(RECORDS SHOWN):
┌────────

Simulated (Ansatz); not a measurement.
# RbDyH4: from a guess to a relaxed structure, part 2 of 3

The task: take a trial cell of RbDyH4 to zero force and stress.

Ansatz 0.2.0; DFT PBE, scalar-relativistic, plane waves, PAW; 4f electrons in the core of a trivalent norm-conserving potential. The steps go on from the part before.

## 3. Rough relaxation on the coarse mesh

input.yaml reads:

└────────

(BRIEF): Repeat, character for character, the lines of the material above from the line with "Ansatz 0.2.0; DFT" through the line with "## 3. Rough relaxation on the coarse mesh".

(EXPECTED ANSWER):
Ansatz 0.2.0; DFT PBE, scalar-relativistic, plane waves, PAW; 4f electrons in the core of a trivalent norm-conserving potential. The steps go on from the part before.

## 3. Rough relaxation on the coarse mesh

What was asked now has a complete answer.